• Assignment:
Reproduce each line of the data exactly as it is.

____________

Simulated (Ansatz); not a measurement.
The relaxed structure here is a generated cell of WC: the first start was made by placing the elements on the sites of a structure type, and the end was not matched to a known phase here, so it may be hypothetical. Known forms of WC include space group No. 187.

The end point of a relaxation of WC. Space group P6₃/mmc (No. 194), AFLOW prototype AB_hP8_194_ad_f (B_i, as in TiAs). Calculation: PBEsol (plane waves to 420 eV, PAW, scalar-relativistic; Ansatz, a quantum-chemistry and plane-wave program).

____________

• Answer space:
Simulated (Ansatz); not a measurement.
The relaxed structure here is a generated cell of WC: the first start was made by placing the elements on the sites of a structure type, and the end was not matched to a known phase here, so it may be hypothetical. Known forms of WC include space group No. 187.

The end point of a relaxation of WC. Space group P6₃/mmc (No. 194), AFLOW prototype AB_hP8_194_ad_f (B_i, as in TiAs). Calculation: PBEsol (plane waves to 420 eV, PAW, scalar-relativistic; Ansatz, a quantum-chemistry and plane-wave program).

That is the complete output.